--- START ---
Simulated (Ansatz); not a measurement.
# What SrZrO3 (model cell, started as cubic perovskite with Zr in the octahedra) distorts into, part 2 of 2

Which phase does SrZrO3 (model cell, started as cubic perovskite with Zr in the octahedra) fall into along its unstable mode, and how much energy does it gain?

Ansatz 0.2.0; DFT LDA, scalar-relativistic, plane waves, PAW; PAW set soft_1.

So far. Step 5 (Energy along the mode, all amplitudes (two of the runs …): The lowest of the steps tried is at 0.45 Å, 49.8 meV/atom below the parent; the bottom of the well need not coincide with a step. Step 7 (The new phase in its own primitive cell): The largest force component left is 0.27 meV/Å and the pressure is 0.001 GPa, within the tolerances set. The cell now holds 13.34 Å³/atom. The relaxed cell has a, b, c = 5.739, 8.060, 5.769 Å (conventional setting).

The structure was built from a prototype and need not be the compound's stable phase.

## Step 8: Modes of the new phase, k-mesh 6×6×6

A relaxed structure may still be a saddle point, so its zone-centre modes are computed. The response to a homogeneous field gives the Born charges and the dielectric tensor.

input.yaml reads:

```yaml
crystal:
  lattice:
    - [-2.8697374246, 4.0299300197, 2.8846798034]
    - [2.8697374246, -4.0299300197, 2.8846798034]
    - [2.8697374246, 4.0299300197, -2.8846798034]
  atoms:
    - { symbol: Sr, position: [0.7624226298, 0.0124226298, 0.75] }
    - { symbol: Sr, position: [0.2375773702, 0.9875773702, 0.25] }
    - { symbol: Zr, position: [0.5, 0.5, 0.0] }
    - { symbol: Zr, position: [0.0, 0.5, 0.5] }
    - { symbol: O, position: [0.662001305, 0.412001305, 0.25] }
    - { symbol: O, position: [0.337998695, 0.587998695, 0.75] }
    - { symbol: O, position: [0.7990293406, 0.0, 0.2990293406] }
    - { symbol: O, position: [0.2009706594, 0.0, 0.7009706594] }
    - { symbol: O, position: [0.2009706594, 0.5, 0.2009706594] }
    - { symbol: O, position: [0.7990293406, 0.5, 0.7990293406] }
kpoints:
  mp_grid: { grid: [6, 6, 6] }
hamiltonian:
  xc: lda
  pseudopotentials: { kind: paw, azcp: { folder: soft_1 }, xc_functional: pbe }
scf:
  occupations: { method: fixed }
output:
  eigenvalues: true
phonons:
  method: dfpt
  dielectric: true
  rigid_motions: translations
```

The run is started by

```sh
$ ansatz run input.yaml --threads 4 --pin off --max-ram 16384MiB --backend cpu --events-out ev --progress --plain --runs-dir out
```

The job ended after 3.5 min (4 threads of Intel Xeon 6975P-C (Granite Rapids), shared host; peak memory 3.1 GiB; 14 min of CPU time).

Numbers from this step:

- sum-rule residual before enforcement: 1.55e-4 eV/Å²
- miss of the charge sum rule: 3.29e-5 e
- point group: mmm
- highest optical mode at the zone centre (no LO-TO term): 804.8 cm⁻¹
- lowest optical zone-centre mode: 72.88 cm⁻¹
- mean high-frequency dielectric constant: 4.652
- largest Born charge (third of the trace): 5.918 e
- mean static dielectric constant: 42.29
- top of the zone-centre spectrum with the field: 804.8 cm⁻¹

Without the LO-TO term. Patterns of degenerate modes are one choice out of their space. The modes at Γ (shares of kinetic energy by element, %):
--- END ---

_Action item_
Beginning at the line with "- mean static dielectric constant: 42.29" and stopping after the line with "- top of the", please write out every line of the data above exactly and nothing else.

_Exercise response_
- mean static dielectric constant: 42.29
- top of the zone-centre spectrum with the field: 804.8 cm⁻¹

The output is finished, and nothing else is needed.